Action item
Please give back word for word the lines below, from the first one through the one with "The cell: 12".

Data extract
_ _ _ _ _ _ _

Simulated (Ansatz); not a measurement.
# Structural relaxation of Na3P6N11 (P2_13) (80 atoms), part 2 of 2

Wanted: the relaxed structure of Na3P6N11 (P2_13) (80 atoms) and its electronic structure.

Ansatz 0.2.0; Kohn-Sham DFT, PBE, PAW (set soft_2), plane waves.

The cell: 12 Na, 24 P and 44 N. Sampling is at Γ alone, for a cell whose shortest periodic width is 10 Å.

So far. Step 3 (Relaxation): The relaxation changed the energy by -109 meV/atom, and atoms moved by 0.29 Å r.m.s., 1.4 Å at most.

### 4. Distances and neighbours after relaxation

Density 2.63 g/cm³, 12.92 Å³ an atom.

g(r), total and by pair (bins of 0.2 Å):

_ _ _ _ _ _ _

Task response
Simulated (Ansatz); not a measurement.
# Structural relaxation of Na3P6N11 (P2_13) (80 atoms), part 2 of 2

Wanted: the relaxed structure of Na3P6N11 (P2_13) (80 atoms) and its electronic structure.

Ansatz 0.2.0; Kohn-Sham DFT, PBE, PAW (set soft_2), plane waves.

The cell: 12 Na, 24 P and 44 N. Sampling is at Γ alone, for a cell whose shortest periodic width is 10 Å.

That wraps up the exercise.